• Provided information
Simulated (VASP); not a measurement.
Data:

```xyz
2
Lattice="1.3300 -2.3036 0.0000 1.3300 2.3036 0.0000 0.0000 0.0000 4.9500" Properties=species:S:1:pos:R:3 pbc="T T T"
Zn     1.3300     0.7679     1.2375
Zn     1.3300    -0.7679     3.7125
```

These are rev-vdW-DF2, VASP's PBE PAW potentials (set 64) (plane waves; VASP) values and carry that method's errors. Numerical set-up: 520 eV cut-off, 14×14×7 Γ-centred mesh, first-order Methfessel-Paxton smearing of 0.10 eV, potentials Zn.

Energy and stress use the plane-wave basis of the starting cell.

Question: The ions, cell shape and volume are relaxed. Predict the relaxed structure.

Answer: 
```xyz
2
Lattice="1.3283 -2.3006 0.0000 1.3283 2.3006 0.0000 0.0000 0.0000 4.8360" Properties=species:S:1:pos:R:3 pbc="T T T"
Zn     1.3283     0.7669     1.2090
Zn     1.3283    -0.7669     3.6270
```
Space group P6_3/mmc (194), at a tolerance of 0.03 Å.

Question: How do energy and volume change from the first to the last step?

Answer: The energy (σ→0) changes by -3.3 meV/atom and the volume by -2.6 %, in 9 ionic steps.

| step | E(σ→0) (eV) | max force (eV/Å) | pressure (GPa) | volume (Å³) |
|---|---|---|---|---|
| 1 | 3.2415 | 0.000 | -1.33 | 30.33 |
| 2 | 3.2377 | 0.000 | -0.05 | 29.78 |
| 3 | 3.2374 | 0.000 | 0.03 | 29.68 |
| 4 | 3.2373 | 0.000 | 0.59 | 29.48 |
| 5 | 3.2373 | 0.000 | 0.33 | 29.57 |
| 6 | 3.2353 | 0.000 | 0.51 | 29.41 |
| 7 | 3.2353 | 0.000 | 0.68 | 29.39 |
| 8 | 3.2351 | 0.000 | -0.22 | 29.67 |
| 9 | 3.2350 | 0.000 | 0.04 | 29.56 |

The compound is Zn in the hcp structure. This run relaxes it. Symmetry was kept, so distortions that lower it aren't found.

• Brief
Give an exact copy of the lines above, from the top of the records to the line that contains "These are rev-vdW-DF2, VASP's", taking in both ends.

• Problem solution
Simulated (VASP); not a measurement.
Data:

```xyz
2
Lattice="1.3300 -2.3036 0.0000 1.3300 2.3036 0.0000 0.0000 0.0000 4.9500" Properties=species:S:1:pos:R:3 pbc="T T T"
Zn     1.3300     0.7679     1.2375
Zn     1.3300    -0.7679     3.7125
```

These are rev-vdW-DF2, VASP's PBE PAW potentials (set 64) (plane waves; VASP) values and carry that method's errors. Numerical set-up: 520 eV cut-off, 14×14×7 Γ-centred mesh, first-order Methfessel-Paxton smearing of 0.10 eV, potentials Zn.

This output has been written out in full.